The data:
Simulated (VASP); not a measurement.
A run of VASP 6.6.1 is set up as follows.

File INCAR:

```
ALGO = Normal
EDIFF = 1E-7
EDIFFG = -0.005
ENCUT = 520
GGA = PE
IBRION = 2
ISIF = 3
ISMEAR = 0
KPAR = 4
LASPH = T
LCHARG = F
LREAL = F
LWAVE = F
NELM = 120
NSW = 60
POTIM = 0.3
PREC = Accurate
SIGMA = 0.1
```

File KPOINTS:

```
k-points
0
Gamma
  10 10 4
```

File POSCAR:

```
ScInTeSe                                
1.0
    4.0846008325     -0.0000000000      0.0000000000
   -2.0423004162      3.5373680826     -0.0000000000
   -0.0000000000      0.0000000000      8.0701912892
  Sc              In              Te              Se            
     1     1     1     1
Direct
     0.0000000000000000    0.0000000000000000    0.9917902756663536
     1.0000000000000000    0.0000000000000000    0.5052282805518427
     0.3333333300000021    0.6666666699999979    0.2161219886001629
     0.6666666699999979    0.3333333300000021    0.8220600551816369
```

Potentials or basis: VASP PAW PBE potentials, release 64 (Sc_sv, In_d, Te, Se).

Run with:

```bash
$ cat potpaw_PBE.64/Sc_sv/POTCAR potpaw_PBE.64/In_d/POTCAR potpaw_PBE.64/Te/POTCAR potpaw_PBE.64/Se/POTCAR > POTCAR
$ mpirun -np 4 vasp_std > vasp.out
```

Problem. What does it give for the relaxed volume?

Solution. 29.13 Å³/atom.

Work item: Every entry is to be copied exactly, with none omitted.

Task answer:
Simulated (VASP); not a measurement.
A run of VASP 6.6.1 is set up as follows.

File INCAR:

```
ALGO = Normal
EDIFF = 1E-7
EDIFFG = -0.005
ENCUT = 520
GGA = PE
IBRION = 2
ISIF = 3
ISMEAR = 0
KPAR = 4
LASPH = T
LCHARG = F
LREAL = F
LWAVE = F
NELM = 120
NSW = 60
POTIM = 0.3
PREC = Accurate
SIGMA = 0.1
```

File KPOINTS:

```
k-points
0
Gamma
  10 10 4
```

File POSCAR:

```
ScInTeSe                                
1.0
    4.0846008325     -0.0000000000      0.0000000000
   -2.0423004162      3.5373680826     -0.0000000000
   -0.0000000000      0.0000000000      8.0701912892
  Sc              In              Te              Se            
     1     1     1     1
Direct
     0.0000000000000000    0.0000000000000000    0.9917902756663536
     1.0000000000000000    0.0000000000000000    0.5052282805518427
     0.3333333300000021    0.6666666699999979    0.2161219886001629
     0.6666666699999979    0.3333333300000021    0.8220600551816369
```

Potentials or basis: VASP PAW PBE potentials, release 64 (Sc_sv, In_d, Te, Se).

Run with:

```bash
$ cat potpaw_PBE.64/Sc_sv/POTCAR potpaw_PBE.64/In_d/POTCAR potpaw_PBE.64/Te/POTCAR potpaw_PBE.64/Se/POTCAR > POTCAR
$ mpirun -np 4 vasp_std > vasp.out
```

Problem. What does it give for the relaxed volume?

Solution. 29.13 Å³/atom.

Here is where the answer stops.